▶ _ASSIGNED TASK_
Each record that follows must be reproduced exactly.

▶ _EXTRACTED INFORMATION_
┏━━
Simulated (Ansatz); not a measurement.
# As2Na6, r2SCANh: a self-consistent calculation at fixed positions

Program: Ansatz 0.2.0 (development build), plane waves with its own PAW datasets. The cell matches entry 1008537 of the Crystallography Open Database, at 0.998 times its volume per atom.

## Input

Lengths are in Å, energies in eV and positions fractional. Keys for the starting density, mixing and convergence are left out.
┗━━

▶ _RESPONSE_
Simulated (Ansatz); not a measurement.
# As2Na6, r2SCANh: a self-consistent calculation at fixed positions

Program: Ansatz 0.2.0 (development build), plane waves with its own PAW datasets. The cell matches entry 1008537 of the Crystallography Open Database, at 0.998 times its volume per atom.

## Input

Lengths are in Å, energies in eV and positions fractional. Keys for the starting density, mixing and convergence are left out.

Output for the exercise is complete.